[[ RECORD SET, beginning ]]

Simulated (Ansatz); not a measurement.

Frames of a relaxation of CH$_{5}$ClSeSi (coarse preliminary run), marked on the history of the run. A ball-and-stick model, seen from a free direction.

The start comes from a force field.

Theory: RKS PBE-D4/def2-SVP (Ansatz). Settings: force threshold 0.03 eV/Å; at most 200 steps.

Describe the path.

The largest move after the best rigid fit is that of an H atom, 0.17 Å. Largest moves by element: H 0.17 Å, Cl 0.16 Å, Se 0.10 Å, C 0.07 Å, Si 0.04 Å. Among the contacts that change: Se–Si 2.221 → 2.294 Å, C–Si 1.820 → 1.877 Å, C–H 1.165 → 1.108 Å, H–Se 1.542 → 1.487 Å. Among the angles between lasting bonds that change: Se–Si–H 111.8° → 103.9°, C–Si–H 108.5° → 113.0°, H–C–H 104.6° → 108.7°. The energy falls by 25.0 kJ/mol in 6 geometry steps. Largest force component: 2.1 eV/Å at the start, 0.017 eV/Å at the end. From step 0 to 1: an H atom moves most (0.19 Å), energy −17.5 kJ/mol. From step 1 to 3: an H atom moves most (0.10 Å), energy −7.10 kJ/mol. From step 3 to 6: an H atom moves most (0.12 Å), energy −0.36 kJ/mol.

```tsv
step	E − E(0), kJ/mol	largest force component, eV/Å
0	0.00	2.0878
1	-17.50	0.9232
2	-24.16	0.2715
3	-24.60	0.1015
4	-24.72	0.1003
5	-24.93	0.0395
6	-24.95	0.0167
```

[[ RECORD SET, end ]]

▸ ASSIGNED TASK: What is needed is an exact repetition of the lines from the first line of the records through the line containing "The start comes from a force field.", both ends included, and nothing more.

▸ YOUR RESPONSE:
Simulated (Ansatz); not a measurement.

Frames of a relaxation of CH$_{5}$ClSeSi (coarse preliminary run), marked on the history of the run. A ball-and-stick model, seen from a free direction.

The start comes from a force field.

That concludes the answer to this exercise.